Supplied data -
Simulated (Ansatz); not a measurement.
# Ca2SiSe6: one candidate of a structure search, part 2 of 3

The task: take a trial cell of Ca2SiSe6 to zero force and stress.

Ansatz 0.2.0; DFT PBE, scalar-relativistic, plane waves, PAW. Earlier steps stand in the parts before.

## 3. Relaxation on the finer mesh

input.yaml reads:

Brief -
Character for character, output the whole material above.

Your solution -
Simulated (Ansatz); not a measurement.
# Ca2SiSe6: one candidate of a structure search, part 2 of 3

The task: take a trial cell of Ca2SiSe6 to zero force and stress.

Ansatz 0.2.0; DFT PBE, scalar-relativistic, plane waves, PAW. Earlier steps stand in the parts before.

## 3. Relaxation on the finer mesh

input.yaml reads:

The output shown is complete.